[[ Data extracts, beginning ]]

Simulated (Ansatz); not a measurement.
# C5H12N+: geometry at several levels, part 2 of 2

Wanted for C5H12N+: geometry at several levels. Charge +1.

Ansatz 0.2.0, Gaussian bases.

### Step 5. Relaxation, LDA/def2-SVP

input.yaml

[[ Data extracts, end ]]

Brief —
Your reply should contain each entry, copied without alteration.

Response area —
Simulated (Ansatz); not a measurement.
# C5H12N+: geometry at several levels, part 2 of 2

Wanted for C5H12N+: geometry at several levels. Charge +1.

Ansatz 0.2.0, Gaussian bases.

### Step 5. Relaxation, LDA/def2-SVP

input.yaml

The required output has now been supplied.